■ Supplied material ■
══════════

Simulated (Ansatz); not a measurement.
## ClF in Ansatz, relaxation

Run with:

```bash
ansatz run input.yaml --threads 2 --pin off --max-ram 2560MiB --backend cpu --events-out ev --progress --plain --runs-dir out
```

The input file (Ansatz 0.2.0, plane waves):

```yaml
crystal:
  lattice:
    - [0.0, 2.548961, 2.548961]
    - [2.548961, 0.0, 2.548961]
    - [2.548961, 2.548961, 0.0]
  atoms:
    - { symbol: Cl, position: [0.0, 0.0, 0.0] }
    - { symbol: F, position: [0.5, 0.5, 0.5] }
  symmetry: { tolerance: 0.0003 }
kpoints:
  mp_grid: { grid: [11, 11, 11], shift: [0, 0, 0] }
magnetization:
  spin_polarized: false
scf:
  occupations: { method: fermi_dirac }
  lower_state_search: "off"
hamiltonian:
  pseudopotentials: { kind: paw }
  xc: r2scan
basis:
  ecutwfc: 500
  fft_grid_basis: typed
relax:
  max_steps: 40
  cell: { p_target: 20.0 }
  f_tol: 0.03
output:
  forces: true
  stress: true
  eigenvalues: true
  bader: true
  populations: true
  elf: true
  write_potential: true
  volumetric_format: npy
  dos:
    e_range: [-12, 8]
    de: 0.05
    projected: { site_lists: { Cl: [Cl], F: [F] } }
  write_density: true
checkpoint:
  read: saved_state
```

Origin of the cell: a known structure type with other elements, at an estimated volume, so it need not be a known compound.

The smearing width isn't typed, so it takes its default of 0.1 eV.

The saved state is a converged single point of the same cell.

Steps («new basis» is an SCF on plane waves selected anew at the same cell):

══════════

■ Work request ■
All of the entries above should be transcribed exactly, line for line.

■ Task solution ■
Simulated (Ansatz); not a measurement.
## ClF in Ansatz, relaxation

Run with:

```bash
ansatz run input.yaml --threads 2 --pin off --max-ram 2560MiB --backend cpu --events-out ev --progress --plain --runs-dir out
```

The input file (Ansatz 0.2.0, plane waves):

```yaml
crystal:
  lattice:
    - [0.0, 2.548961, 2.548961]
    - [2.548961, 0.0, 2.548961]
    - [2.548961, 2.548961, 0.0]
  atoms:
    - { symbol: Cl, position: [0.0, 0.0, 0.0] }
    - { symbol: F, position: [0.5, 0.5, 0.5] }
  symmetry: { tolerance: 0.0003 }
kpoints:
  mp_grid: { grid: [11, 11, 11], shift: [0, 0, 0] }
magnetization:
  spin_polarized: false
scf:
  occupations: { method: fermi_dirac }
  lower_state_search: "off"
hamiltonian:
  pseudopotentials: { kind: paw }
  xc: r2scan
basis:
  ecutwfc: 500
  fft_grid_basis: typed
relax:
  max_steps: 40
  cell: { p_target: 20.0 }
  f_tol: 0.03
output:
  forces: true
  stress: true
  eigenvalues: true
  bader: true
  populations: true
  elf: true
  write_potential: true
  volumetric_format: npy
  dos:
    e_range: [-12, 8]
    de: 0.05
    projected: { site_lists: { Cl: [Cl], F: [F] } }
  write_density: true
checkpoint:
  read: saved_state
```

Origin of the cell: a known structure type with other elements, at an estimated volume, so it need not be a known compound.

The smearing width isn't typed, so it takes its default of 0.1 eV.

The saved state is a converged single point of the same cell.

Steps («new basis» is an SCF on plane waves selected anew at the same cell):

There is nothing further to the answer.